+++ Dataset entries +++

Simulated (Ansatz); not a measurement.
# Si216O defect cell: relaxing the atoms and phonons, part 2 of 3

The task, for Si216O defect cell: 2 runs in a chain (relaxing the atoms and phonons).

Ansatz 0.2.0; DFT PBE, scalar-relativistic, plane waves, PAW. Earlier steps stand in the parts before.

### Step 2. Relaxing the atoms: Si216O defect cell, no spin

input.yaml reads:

+++

> _Assigned task_: Please retype the listing above with no line missing.

> _Expected answer_:
Simulated (Ansatz); not a measurement.
# Si216O defect cell: relaxing the atoms and phonons, part 2 of 3

The task, for Si216O defect cell: 2 runs in a chain (relaxing the atoms and phonons).

Ansatz 0.2.0; DFT PBE, scalar-relativistic, plane waves, PAW. Earlier steps stand in the parts before.

### Step 2. Relaxing the atoms: Si216O defect cell, no spin

input.yaml reads:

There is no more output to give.